Start of Data extract

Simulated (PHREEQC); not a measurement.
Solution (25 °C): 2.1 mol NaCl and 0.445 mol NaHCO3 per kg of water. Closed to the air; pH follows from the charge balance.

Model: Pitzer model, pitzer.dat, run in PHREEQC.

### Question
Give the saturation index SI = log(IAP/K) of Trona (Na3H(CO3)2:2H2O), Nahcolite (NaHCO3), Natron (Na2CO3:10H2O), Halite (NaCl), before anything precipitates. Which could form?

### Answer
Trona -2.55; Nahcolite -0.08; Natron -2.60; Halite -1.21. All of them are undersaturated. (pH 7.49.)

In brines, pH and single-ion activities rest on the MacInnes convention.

End of Data extract

• Activity
Copy out precisely the lines from the line with "Solution (25 °C): 2.1" to the line with "Trona -2.55; Nahcolite" in the material above, including those two lines and omitting all the rest.

• Exercise answer
Solution (25 °C): 2.1 mol NaCl and 0.445 mol NaHCO3 per kg of water. Closed to the air; pH follows from the charge balance.

Model: Pitzer model, pitzer.dat, run in PHREEQC.

### Question
Give the saturation index SI = log(IAP/K) of Trona (Na3H(CO3)2:2H2O), Nahcolite (NaHCO3), Natron (Na2CO3:10H2O), Halite (NaCl), before anything precipitates. Which could form?

### Answer
Trona -2.55; Nahcolite -0.08; Natron -2.60; Halite -1.21. All of them are undersaturated. (pH 7.49.)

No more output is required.